Records shown:
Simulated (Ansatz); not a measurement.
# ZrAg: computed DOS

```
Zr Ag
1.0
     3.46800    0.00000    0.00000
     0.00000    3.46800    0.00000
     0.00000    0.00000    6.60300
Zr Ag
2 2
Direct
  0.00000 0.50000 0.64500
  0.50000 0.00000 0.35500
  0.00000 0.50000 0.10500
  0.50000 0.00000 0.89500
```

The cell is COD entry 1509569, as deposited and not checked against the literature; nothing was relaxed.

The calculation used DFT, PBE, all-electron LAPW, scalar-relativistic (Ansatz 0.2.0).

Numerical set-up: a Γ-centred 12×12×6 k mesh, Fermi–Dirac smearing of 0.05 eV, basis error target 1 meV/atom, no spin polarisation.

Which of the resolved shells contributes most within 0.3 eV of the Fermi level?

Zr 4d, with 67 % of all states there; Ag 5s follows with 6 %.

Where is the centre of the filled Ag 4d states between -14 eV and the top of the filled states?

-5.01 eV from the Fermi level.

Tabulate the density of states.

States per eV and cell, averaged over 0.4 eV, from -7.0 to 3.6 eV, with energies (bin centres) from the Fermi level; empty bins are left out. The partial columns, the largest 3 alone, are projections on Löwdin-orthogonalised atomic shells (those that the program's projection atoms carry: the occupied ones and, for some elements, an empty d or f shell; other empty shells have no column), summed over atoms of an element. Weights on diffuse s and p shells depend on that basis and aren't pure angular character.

Work item:
Repeat, exactly and only, the lines from the beginning of the material through the line that contains "Tabulate the density of states.".

Task response:
Simulated (Ansatz); not a measurement.
# ZrAg: computed DOS

```
Zr Ag
1.0
     3.46800    0.00000    0.00000
     0.00000    3.46800    0.00000
     0.00000    0.00000    6.60300
Zr Ag
2 2
Direct
  0.00000 0.50000 0.64500
  0.50000 0.00000 0.35500
  0.00000 0.50000 0.10500
  0.50000 0.00000 0.89500
```

The cell is COD entry 1509569, as deposited and not checked against the literature; nothing was relaxed.

The calculation used DFT, PBE, all-electron LAPW, scalar-relativistic (Ansatz 0.2.0).

Numerical set-up: a Γ-centred 12×12×6 k mesh, Fermi–Dirac smearing of 0.05 eV, basis error target 1 meV/atom, no spin polarisation.

Which of the resolved shells contributes most within 0.3 eV of the Fermi level?

Zr 4d, with 67 % of all states there; Ag 5s follows with 6 %.

Where is the centre of the filled Ag 4d states between -14 eV and the top of the filled states?

-5.01 eV from the Fermi level.

Tabulate the density of states.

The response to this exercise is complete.